== Provided data ==
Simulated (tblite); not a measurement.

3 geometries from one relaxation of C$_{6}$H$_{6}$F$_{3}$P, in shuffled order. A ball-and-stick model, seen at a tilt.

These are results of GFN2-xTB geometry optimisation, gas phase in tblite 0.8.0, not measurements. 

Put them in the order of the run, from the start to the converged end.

== Work order ==
If a line comes after the one that contains "These are results", leave it out; return every line of the entries up to that point exactly, starting with the first, with that line included.

== Written solution ==
Simulated (tblite); not a measurement.

3 geometries from one relaxation of C$_{6}$H$_{6}$F$_{3}$P, in shuffled order. A ball-and-stick model, seen at a tilt.

These are results of GFN2-xTB geometry optimisation, gas phase in tblite 0.8.0, not measurements. 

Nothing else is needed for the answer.